> **Work instruction**
The full set of entries needs to be reproduced exactly.

> **Available data**
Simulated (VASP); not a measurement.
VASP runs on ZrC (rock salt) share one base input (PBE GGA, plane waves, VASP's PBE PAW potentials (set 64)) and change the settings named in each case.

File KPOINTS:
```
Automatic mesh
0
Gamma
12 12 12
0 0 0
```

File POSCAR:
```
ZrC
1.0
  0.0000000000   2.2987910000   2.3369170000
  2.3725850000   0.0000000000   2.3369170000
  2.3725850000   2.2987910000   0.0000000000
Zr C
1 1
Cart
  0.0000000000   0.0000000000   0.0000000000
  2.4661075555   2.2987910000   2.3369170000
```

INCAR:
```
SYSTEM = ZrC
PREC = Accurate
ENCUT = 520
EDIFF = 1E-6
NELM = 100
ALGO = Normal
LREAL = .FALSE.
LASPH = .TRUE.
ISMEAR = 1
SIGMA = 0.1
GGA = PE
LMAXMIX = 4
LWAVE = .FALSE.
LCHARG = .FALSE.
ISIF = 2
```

> **Exercise solution**
Simulated (VASP); not a measurement.
VASP runs on ZrC (rock salt) share one base input (PBE GGA, plane waves, VASP's PBE PAW potentials (set 64)) and change the settings named in each case.

File KPOINTS:
```
Automatic mesh
0
Gamma
12 12 12
0 0 0
```

File POSCAR:
```
ZrC
1.0
  0.0000000000   2.2987910000   2.3369170000
  2.3725850000   0.0000000000   2.3369170000
  2.3725850000   2.2987910000   0.0000000000
Zr C
1 1
Cart
  0.0000000000   0.0000000000   0.0000000000
  2.4661075555   2.2987910000   2.3369170000
```

INCAR:
```
SYSTEM = ZrC
PREC = Accurate
ENCUT = 520
EDIFF = 1E-6
NELM = 100
ALGO = Normal
LREAL = .FALSE.
LASPH = .TRUE.
ISMEAR = 1
SIGMA = 0.1
GGA = PE
LMAXMIX = 4
LWAVE = .FALSE.
LCHARG = .FALSE.
ISIF = 2
```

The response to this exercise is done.